__Material shown__:
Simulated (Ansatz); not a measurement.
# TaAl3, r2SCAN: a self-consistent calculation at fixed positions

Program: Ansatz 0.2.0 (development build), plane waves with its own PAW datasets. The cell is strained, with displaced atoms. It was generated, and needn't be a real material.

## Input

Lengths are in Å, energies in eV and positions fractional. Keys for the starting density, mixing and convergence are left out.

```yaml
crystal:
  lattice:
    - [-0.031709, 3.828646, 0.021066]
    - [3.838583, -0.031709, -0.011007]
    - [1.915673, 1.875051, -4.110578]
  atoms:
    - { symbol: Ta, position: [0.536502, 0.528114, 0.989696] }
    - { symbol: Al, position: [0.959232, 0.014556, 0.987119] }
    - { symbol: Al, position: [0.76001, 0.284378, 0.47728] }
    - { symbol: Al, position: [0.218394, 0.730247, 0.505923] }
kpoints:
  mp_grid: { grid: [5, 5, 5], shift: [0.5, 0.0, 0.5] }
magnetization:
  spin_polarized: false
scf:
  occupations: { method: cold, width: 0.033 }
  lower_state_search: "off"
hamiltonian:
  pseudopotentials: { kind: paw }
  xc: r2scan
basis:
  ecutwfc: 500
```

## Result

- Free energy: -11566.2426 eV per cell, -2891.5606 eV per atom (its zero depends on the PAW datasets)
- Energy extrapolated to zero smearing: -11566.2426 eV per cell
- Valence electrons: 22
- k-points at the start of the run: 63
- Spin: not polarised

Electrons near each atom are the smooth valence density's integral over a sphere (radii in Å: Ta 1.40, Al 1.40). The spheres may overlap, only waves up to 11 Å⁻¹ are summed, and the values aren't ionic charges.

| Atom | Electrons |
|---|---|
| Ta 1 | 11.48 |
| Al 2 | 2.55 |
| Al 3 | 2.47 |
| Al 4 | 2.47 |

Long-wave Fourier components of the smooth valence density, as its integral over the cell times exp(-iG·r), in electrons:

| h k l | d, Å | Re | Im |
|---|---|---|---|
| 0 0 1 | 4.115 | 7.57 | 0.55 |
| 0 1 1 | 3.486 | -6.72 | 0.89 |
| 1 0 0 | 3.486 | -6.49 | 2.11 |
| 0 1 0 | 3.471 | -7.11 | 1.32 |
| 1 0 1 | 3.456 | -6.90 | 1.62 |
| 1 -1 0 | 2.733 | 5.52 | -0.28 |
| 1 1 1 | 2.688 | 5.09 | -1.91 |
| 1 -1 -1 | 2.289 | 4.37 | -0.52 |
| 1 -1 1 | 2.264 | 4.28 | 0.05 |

__Action item__:
Beginning with the first line of the entries, repeat each line exactly until you have reproduced the one containing "4.37 | -0.52 |", and add nothing further.

__Your response__:
Simulated (Ansatz); not a measurement.
# TaAl3, r2SCAN: a self-consistent calculation at fixed positions

Program: Ansatz 0.2.0 (development build), plane waves with its own PAW datasets. The cell is strained, with displaced atoms. It was generated, and needn't be a real material.

## Input

Lengths are in Å, energies in eV and positions fractional. Keys for the starting density, mixing and convergence are left out.

```yaml
crystal:
  lattice:
    - [-0.031709, 3.828646, 0.021066]
    - [3.838583, -0.031709, -0.011007]
    - [1.915673, 1.875051, -4.110578]
  atoms:
    - { symbol: Ta, position: [0.536502, 0.528114, 0.989696] }
    - { symbol: Al, position: [0.959232, 0.014556, 0.987119] }
    - { symbol: Al, position: [0.76001, 0.284378, 0.47728] }
    - { symbol: Al, position: [0.218394, 0.730247, 0.505923] }
kpoints:
  mp_grid: { grid: [5, 5, 5], shift: [0.5, 0.0, 0.5] }
magnetization:
  spin_polarized: false
scf:
  occupations: { method: cold, width: 0.033 }
  lower_state_search: "off"
hamiltonian:
  pseudopotentials: { kind: paw }
  xc: r2scan
basis:
  ecutwfc: 500
```

## Result

- Free energy: -11566.2426 eV per cell, -2891.5606 eV per atom (its zero depends on the PAW datasets)
- Energy extrapolated to zero smearing: -11566.2426 eV per cell
- Valence electrons: 22
- k-points at the start of the run: 63
- Spin: not polarised

Electrons near each atom are the smooth valence density's integral over a sphere (radii in Å: Ta 1.40, Al 1.40). The spheres may overlap, only waves up to 11 Å⁻¹ are summed, and the values aren't ionic charges.

| Atom | Electrons |
|---|---|
| Ta 1 | 11.48 |
| Al 2 | 2.55 |
| Al 3 | 2.47 |
| Al 4 | 2.47 |

Long-wave Fourier components of the smooth valence density, as its integral over the cell times exp(-iG·r), in electrons:

| h k l | d, Å | Re | Im |
|---|---|---|---|
| 0 0 1 | 4.115 | 7.57 | 0.55 |
| 0 1 1 | 3.486 | -6.72 | 0.89 |
| 1 0 0 | 3.486 | -6.49 | 2.11 |
| 0 1 0 | 3.471 | -7.11 | 1.32 |
| 1 0 1 | 3.456 | -6.90 | 1.62 |
| 1 -1 0 | 2.733 | 5.52 | -0.28 |
| 1 1 1 | 2.688 | 5.09 | -1.91 |
| 1 -1 -1 | 2.289 | 4.37 | -0.52 |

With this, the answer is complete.